Retype exactly the lines that run from the start of the data to the line holding "Quantum ESPRESSO and", including both, and only those.

═══
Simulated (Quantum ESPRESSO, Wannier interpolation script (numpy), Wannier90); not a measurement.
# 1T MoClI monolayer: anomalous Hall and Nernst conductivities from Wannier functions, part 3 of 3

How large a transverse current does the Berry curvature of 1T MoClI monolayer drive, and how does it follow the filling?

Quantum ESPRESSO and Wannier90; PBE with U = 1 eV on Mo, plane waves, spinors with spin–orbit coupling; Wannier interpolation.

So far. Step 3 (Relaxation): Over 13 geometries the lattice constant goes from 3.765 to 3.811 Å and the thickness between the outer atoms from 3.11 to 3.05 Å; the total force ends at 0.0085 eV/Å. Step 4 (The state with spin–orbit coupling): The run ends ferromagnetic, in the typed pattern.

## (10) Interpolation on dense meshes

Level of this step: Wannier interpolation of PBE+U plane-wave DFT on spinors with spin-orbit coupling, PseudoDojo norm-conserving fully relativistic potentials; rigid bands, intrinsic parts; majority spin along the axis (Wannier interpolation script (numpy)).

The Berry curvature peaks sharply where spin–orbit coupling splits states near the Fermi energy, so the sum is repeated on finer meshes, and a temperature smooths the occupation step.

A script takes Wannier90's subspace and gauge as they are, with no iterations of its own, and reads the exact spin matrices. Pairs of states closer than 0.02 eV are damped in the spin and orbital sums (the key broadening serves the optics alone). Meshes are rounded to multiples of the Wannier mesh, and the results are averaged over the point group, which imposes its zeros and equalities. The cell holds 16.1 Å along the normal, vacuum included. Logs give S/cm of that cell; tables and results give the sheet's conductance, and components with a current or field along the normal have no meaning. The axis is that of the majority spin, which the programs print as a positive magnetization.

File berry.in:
═══

#### Task result:
Simulated (Quantum ESPRESSO, Wannier interpolation script (numpy), Wannier90); not a measurement.
# 1T MoClI monolayer: anomalous Hall and Nernst conductivities from Wannier functions, part 3 of 3

How large a transverse current does the Berry curvature of 1T MoClI monolayer drive, and how does it follow the filling?

Quantum ESPRESSO and Wannier90; PBE with U = 1 eV on Mo, plane waves, spinors with spin–orbit coupling; Wannier interpolation.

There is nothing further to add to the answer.